● Information supplied
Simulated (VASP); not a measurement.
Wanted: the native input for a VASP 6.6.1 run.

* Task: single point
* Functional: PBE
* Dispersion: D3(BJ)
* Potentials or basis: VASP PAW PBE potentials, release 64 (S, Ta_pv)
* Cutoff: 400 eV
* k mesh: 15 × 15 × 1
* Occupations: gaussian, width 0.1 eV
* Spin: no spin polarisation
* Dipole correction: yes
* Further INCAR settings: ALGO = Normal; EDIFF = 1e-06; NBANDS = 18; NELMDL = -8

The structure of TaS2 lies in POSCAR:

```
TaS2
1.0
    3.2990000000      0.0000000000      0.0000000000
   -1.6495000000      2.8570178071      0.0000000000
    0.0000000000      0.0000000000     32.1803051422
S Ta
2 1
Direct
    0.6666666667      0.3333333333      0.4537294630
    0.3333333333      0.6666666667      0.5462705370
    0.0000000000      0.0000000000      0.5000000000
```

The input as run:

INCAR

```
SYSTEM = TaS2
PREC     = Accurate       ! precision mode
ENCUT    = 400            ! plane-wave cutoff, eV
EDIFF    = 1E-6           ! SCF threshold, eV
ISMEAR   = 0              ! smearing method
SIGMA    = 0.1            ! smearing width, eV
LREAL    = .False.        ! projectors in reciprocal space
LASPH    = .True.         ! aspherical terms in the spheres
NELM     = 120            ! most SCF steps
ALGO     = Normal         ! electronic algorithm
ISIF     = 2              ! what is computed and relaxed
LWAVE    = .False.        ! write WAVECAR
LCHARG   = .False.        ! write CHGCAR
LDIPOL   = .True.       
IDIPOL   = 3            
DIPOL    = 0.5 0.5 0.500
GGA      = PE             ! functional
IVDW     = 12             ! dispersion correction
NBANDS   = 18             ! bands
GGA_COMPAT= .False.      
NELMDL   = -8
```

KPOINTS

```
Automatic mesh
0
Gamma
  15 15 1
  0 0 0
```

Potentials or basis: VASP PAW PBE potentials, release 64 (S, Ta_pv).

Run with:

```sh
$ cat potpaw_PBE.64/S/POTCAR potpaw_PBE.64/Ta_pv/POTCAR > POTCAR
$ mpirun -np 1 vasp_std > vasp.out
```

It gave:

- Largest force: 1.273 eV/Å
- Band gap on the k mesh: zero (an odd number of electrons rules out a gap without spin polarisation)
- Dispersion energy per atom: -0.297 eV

● Exercise
Which lines above run from the one containing "The input as" down to the one containing "- Band gap on"? Repeat exactly those, both ends included, and nothing else.

● Written solution
The input as run:

INCAR

```
SYSTEM = TaS2
PREC     = Accurate       ! precision mode
ENCUT    = 400            ! plane-wave cutoff, eV
EDIFF    = 1E-6           ! SCF threshold, eV
ISMEAR   = 0              ! smearing method
SIGMA    = 0.1            ! smearing width, eV
LREAL    = .False.        ! projectors in reciprocal space
LASPH    = .True.         ! aspherical terms in the spheres
NELM     = 120            ! most SCF steps
ALGO     = Normal         ! electronic algorithm
ISIF     = 2              ! what is computed and relaxed
LWAVE    = .False.        ! write WAVECAR
LCHARG   = .False.        ! write CHGCAR
LDIPOL   = .True.       
IDIPOL   = 3            
DIPOL    = 0.5 0.5 0.500
GGA      = PE             ! functional
IVDW     = 12             ! dispersion correction
NBANDS   = 18             ! bands
GGA_COMPAT= .False.      
NELMDL   = -8
```

KPOINTS

```
Automatic mesh
0
Gamma
  15 15 1
  0 0 0
```

Potentials or basis: VASP PAW PBE potentials, release 64 (S, Ta_pv).

Run with:

```sh
$ cat potpaw_PBE.64/S/POTCAR potpaw_PBE.64/Ta_pv/POTCAR > POTCAR
$ mpirun -np 1 vasp_std > vasp.out
```

It gave:

- Largest force: 1.273 eV/Å
- Band gap on the k mesh: zero (an odd number of electrons rules out a gap without spin polarisation)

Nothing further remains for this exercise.